> _WORK REQUEST_:
In the listing below, the lines from the first through the one with "- mean static polarisability: 147.4 bohr³" are to be copied word for word.

> _DATA RECORDS_:
============

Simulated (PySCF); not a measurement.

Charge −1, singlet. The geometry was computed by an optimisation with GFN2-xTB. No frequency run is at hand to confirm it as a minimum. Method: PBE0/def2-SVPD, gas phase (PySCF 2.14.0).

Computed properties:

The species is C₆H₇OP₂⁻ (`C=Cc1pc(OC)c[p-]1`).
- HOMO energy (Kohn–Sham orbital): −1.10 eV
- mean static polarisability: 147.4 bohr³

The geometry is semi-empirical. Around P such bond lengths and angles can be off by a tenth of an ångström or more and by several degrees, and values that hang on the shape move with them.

============

> _ANSWER SECTION_:
Simulated (PySCF); not a measurement.

Charge −1, singlet. The geometry was computed by an optimisation with GFN2-xTB. No frequency run is at hand to confirm it as a minimum. Method: PBE0/def2-SVPD, gas phase (PySCF 2.14.0).

Computed properties:

The species is C₆H₇OP₂⁻ (`C=Cc1pc(OC)c[p-]1`).
- HOMO energy (Kohn–Sham orbital): −1.10 eV
- mean static polarisability: 147.4 bohr³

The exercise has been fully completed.